**WORK INSTRUCTION:** The lines to repeat are those below from the one containing "The calculation used" down to the one containing "Time: 89 s on", both included; reproduce them exactly and nothing else.

*** SUPPLIED ENTRIES Section Begins ***
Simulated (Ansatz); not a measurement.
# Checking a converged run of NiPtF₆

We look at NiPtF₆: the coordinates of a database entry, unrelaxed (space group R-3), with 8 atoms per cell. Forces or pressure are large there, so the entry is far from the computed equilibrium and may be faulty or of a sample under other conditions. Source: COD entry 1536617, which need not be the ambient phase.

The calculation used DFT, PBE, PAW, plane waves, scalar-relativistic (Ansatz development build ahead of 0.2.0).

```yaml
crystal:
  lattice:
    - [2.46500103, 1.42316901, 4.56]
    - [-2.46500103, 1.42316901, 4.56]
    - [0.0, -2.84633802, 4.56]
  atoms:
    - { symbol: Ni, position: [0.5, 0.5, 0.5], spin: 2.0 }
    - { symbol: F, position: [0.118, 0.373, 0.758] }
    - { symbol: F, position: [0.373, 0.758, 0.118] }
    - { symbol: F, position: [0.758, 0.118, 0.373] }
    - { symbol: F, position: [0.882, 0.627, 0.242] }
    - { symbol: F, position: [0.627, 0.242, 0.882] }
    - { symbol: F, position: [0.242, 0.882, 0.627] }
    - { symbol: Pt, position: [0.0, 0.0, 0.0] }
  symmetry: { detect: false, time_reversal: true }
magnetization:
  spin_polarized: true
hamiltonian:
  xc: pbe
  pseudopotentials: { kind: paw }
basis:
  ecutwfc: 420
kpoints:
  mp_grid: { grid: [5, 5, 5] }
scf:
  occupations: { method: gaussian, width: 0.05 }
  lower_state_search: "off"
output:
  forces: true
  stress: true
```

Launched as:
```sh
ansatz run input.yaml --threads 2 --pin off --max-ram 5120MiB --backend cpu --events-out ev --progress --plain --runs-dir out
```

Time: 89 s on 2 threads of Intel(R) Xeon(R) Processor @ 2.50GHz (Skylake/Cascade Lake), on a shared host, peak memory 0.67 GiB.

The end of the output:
*** SUPPLIED ENTRIES Section Ends ***

**WRITTEN SOLUTION:**
The calculation used DFT, PBE, PAW, plane waves, scalar-relativistic (Ansatz development build ahead of 0.2.0).

```yaml
crystal:
  lattice:
    - [2.46500103, 1.42316901, 4.56]
    - [-2.46500103, 1.42316901, 4.56]
    - [0.0, -2.84633802, 4.56]
  atoms:
    - { symbol: Ni, position: [0.5, 0.5, 0.5], spin: 2.0 }
    - { symbol: F, position: [0.118, 0.373, 0.758] }
    - { symbol: F, position: [0.373, 0.758, 0.118] }
    - { symbol: F, position: [0.758, 0.118, 0.373] }
    - { symbol: F, position: [0.882, 0.627, 0.242] }
    - { symbol: F, position: [0.627, 0.242, 0.882] }
    - { symbol: F, position: [0.242, 0.882, 0.627] }
    - { symbol: Pt, position: [0.0, 0.0, 0.0] }
  symmetry: { detect: false, time_reversal: true }
magnetization:
  spin_polarized: true
hamiltonian:
  xc: pbe
  pseudopotentials: { kind: paw }
basis:
  ecutwfc: 420
kpoints:
  mp_grid: { grid: [5, 5, 5] }
scf:
  occupations: { method: gaussian, width: 0.05 }
  lower_state_search: "off"
output:
  forces: true
  stress: true
```

Launched as:
```sh
ansatz run input.yaml --threads 2 --pin off --max-ram 5120MiB --backend cpu --events-out ev --progress --plain --runs-dir out
```

Time: 89 s on 2 threads of Intel(R) Xeon(R) Processor @ 2.50GHz (Skylake/Cascade Lake), on a shared host, peak memory 0.67 GiB.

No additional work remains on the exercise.